● Work instruction:
Beginning with the opening line, restate the following material exactly, up through the line that contains "An isothermal, constant-pressure".

● Data for analysis:
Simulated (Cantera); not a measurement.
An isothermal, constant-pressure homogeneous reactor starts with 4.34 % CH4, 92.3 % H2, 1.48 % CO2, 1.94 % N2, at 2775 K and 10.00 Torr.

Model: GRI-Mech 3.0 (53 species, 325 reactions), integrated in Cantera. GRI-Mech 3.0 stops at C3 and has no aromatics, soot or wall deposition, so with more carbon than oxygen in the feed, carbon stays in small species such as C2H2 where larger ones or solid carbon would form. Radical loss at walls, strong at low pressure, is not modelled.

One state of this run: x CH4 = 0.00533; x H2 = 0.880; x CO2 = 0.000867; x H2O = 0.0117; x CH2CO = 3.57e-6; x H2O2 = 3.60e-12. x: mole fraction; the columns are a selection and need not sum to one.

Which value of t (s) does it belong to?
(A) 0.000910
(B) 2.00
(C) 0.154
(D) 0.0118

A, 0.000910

● Result:
Simulated (Cantera); not a measurement.
An isothermal, constant-pressure homogeneous reactor starts with 4.34 % CH4, 92.3 % H2, 1.48 % CO2, 1.94 % N2, at 2775 K and 10.00 Torr.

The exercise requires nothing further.